## Work task
Transcribe all of the entries, matching each one exactly.

## Study material
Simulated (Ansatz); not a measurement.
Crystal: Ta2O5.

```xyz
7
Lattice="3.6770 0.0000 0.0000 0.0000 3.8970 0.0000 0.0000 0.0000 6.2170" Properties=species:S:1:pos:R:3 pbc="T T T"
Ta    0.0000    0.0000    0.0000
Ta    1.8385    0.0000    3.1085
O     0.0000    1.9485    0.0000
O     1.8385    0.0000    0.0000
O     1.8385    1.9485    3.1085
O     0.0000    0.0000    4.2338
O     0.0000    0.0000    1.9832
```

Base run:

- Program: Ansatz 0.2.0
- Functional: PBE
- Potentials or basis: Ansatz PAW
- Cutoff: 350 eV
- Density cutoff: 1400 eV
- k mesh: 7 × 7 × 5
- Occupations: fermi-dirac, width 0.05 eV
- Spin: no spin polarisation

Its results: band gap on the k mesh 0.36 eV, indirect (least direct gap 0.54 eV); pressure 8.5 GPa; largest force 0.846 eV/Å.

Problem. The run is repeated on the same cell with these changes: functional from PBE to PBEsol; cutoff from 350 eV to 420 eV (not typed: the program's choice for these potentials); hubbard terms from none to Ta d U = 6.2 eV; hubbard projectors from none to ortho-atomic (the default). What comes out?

## Exercise output
Simulated (Ansatz); not a measurement.
Crystal: Ta2O5.

```xyz
7
Lattice="3.6770 0.0000 0.0000 0.0000 3.8970 0.0000 0.0000 0.0000 6.2170" Properties=species:S:1:pos:R:3 pbc="T T T"
Ta    0.0000    0.0000    0.0000
Ta    1.8385    0.0000    3.1085
O     0.0000    1.9485    0.0000
O     1.8385    0.0000    0.0000
O     1.8385    1.9485    3.1085
O     0.0000    0.0000    4.2338
O     0.0000    0.0000    1.9832
```

Base run:

- Program: Ansatz 0.2.0
- Functional: PBE
- Potentials or basis: Ansatz PAW
- Cutoff: 350 eV
- Density cutoff: 1400 eV
- k mesh: 7 × 7 × 5
- Occupations: fermi-dirac, width 0.05 eV
- Spin: no spin polarisation

Its results: band gap on the k mesh 0.36 eV, indirect (least direct gap 0.54 eV); pressure 8.5 GPa; largest force 0.846 eV/Å.

Problem. The run is repeated on the same cell with these changes: functional from PBE to PBEsol; cutoff from 350 eV to 420 eV (not typed: the program's choice for these potentials); hubbard terms from none to Ta d U = 6.2 eV; hubbard projectors from none to ortho-atomic (the default). What comes out?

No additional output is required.